Data under study:
__________________________________________________

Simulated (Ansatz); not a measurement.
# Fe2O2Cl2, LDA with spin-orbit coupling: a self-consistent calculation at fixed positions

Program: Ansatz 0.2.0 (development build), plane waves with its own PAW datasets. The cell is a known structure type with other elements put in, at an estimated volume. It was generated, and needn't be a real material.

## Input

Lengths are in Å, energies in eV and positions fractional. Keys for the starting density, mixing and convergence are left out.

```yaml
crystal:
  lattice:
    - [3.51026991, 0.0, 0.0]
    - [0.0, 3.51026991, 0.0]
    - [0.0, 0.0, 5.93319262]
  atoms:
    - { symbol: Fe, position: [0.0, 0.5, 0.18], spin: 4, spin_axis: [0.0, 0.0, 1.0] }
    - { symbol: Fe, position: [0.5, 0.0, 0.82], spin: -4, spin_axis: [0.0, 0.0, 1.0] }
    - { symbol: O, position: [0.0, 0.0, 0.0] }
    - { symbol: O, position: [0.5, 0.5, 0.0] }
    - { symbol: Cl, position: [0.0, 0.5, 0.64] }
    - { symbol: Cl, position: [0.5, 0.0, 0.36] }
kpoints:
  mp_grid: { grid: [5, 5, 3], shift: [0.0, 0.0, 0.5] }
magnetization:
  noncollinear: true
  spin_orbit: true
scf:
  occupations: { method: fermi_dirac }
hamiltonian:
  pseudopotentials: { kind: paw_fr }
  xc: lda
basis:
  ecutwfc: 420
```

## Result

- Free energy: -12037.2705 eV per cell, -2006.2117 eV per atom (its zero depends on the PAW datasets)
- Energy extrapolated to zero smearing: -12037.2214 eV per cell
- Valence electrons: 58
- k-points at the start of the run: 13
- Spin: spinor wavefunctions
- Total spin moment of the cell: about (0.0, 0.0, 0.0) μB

__________________________________________________

Required action: Could you set down, exactly as written, the lines above between the one holding "- Free energy: -12037.2705" and the one holding "- Spin: spinor wavefunctions", inclusive, and nothing more?

Problem solution:
- Free energy: -12037.2705 eV per cell, -2006.2117 eV per atom (its zero depends on the PAW datasets)
- Energy extrapolated to zero smearing: -12037.2214 eV per cell
- Valence electrons: 58
- k-points at the start of the run: 13
- Spin: spinor wavefunctions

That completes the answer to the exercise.